Work item →
Repeat exactly the lines below that lie between the line with "Gaps computed with" and the line with "Q: Estimate the", counting both of those lines as part of the answer.

↓
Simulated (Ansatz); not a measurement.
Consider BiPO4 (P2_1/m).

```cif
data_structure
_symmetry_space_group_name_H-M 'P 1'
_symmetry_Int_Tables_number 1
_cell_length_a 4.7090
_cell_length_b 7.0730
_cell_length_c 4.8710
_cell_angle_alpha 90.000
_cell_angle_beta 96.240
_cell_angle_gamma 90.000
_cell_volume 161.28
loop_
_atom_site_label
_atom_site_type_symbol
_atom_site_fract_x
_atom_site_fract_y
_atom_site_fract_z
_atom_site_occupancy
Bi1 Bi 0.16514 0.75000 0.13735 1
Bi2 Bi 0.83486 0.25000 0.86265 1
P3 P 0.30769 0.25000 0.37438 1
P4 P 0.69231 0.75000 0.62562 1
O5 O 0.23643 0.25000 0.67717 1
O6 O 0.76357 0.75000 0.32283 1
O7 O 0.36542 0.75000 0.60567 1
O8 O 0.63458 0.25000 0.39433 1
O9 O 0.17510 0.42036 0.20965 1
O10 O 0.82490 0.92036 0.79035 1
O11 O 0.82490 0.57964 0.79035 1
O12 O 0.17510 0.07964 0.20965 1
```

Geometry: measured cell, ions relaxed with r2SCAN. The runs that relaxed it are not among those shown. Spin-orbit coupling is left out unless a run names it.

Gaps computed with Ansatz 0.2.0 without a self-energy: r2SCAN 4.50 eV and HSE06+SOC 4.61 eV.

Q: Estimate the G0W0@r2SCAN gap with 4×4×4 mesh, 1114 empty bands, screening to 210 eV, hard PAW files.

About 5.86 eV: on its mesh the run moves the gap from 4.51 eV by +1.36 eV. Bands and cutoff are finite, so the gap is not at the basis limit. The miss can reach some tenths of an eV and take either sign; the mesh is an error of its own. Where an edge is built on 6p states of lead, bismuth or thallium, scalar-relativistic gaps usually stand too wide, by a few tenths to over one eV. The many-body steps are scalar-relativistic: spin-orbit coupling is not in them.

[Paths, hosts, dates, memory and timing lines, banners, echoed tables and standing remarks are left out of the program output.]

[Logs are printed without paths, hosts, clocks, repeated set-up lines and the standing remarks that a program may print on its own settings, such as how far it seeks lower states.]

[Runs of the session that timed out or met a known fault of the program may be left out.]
↑

Reply →
Gaps computed with Ansatz 0.2.0 without a self-energy: r2SCAN 4.50 eV and HSE06+SOC 4.61 eV.

Q: Estimate the G0W0@r2SCAN gap with 4×4×4 mesh, 1114 empty bands, screening to 210 eV, hard PAW files.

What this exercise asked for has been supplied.